**Entries shown**
=== Begin Enclosure ===

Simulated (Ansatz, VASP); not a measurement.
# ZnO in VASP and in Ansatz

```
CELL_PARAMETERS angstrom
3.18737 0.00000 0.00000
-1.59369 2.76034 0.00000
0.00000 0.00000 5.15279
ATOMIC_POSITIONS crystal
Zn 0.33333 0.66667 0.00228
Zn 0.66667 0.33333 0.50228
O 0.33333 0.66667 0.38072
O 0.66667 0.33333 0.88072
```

=== End Enclosure ===

**Work item**
Repeat each entry exactly, so that nothing in the listing is lost.

**Problem solution**
Simulated (Ansatz, VASP); not a measurement.
# ZnO in VASP and in Ansatz

```
CELL_PARAMETERS angstrom
3.18737 0.00000 0.00000
-1.59369 2.76034 0.00000
0.00000 0.00000 5.15279
ATOMIC_POSITIONS crystal
Zn 0.33333 0.66667 0.00228
Zn 0.66667 0.33333 0.50228
O 0.33333 0.66667 0.38072
O 0.66667 0.33333 0.88072
```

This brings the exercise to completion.